━━━━━━━━
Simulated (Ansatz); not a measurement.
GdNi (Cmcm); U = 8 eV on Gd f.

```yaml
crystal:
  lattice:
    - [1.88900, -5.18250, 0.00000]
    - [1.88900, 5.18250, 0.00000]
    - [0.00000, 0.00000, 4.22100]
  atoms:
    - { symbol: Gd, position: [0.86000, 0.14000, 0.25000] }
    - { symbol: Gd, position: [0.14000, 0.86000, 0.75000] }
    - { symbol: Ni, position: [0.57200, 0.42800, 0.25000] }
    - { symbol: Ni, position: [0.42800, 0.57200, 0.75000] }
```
━━━━━━━━

For this exercise, restate each of the entries without any deviation.

### [Response]
Simulated (Ansatz); not a measurement.
GdNi (Cmcm); U = 8 eV on Gd f.

```yaml
crystal:
  lattice:
    - [1.88900, -5.18250, 0.00000]
    - [1.88900, 5.18250, 0.00000]
    - [0.00000, 0.00000, 4.22100]
  atoms:
    - { symbol: Gd, position: [0.86000, 0.14000, 0.25000] }
    - { symbol: Gd, position: [0.14000, 0.86000, 0.75000] }
    - { symbol: Ni, position: [0.57200, 0.42800, 0.25000] }
    - { symbol: Ni, position: [0.42800, 0.57200, 0.75000] }
```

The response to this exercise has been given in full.